== Material supplied ==
********************

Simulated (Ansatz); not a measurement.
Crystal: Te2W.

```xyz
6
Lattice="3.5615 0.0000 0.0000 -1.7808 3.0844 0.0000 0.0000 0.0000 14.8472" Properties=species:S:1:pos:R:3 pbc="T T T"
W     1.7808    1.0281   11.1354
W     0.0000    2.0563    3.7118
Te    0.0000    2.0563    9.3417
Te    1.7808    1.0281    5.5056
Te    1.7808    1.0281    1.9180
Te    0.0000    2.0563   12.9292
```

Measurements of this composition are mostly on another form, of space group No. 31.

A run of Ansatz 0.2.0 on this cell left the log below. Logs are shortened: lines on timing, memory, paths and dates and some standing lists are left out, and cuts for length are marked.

********************

== Work item ==
Your answer should consist of the lines from the line with "Crystal: Te2W." to the line with "Measurements of this" above, repeated exactly, both ends included.

== Written answer ==
Crystal: Te2W.

```xyz
6
Lattice="3.5615 0.0000 0.0000 -1.7808 3.0844 0.0000 0.0000 0.0000 14.8472" Properties=species:S:1:pos:R:3 pbc="T T T"
W     1.7808    1.0281   11.1354
W     0.0000    2.0563    3.7118
Te    0.0000    2.0563    9.3417
Te    1.7808    1.0281    5.5056
Te    1.7808    1.0281    1.9180
Te    0.0000    2.0563   12.9292
```

Measurements of this composition are mostly on another form, of space group No. 31.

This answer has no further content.